→ **ENTRIES SHOWN**:
* * * * * * * * *

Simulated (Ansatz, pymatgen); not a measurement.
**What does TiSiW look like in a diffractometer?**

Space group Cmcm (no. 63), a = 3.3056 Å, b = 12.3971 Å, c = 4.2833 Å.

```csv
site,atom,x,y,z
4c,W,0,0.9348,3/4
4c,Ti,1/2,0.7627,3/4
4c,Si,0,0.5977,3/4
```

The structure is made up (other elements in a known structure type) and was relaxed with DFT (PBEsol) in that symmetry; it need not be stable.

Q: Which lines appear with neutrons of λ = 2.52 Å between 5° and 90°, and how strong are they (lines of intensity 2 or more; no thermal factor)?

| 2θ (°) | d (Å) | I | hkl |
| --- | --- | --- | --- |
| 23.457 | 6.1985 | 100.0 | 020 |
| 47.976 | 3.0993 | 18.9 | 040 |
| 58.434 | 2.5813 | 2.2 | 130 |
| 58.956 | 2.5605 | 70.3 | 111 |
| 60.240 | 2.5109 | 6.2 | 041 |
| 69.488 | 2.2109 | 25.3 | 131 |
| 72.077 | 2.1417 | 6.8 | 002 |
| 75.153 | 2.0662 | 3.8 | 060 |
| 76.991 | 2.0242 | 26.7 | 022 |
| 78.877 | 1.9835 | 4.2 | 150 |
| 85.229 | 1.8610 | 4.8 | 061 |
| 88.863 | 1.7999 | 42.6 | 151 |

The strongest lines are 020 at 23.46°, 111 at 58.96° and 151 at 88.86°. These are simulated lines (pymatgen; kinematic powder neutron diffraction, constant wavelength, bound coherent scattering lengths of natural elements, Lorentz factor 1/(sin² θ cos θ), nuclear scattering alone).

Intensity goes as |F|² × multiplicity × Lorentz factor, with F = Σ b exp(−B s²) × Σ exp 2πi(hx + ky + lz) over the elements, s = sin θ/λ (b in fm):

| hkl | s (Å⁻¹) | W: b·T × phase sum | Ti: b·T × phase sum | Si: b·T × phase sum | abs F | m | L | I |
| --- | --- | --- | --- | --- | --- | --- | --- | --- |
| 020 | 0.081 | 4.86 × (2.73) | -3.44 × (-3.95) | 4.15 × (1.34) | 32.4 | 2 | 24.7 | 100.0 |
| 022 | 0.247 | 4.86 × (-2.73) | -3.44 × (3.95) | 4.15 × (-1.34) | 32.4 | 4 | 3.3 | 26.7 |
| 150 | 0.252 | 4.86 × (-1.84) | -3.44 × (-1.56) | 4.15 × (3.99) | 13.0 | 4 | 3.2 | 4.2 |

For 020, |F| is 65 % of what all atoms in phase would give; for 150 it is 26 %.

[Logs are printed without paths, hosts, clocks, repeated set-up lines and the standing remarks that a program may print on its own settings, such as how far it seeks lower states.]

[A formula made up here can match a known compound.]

* * * * * * * * *

→ **WORK REQUEST**:
Please transcribe the material line by line, exactly, from its opening line through the line that contains "3.8 | 060 |".

→ **EXERCISE RESPONSE**:
Simulated (Ansatz, pymatgen); not a measurement.
**What does TiSiW look like in a diffractometer?**

Space group Cmcm (no. 63), a = 3.3056 Å, b = 12.3971 Å, c = 4.2833 Å.

```csv
site,atom,x,y,z
4c,W,0,0.9348,3/4
4c,Ti,1/2,0.7627,3/4
4c,Si,0,0.5977,3/4
```

The structure is made up (other elements in a known structure type) and was relaxed with DFT (PBEsol) in that symmetry; it need not be stable.

Q: Which lines appear with neutrons of λ = 2.52 Å between 5° and 90°, and how strong are they (lines of intensity 2 or more; no thermal factor)?

| 2θ (°) | d (Å) | I | hkl |
| --- | --- | --- | --- |
| 23.457 | 6.1985 | 100.0 | 020 |
| 47.976 | 3.0993 | 18.9 | 040 |
| 58.434 | 2.5813 | 2.2 | 130 |
| 58.956 | 2.5605 | 70.3 | 111 |
| 60.240 | 2.5109 | 6.2 | 041 |
| 69.488 | 2.2109 | 25.3 | 131 |
| 72.077 | 2.1417 | 6.8 | 002 |
| 75.153 | 2.0662 | 3.8 | 060 |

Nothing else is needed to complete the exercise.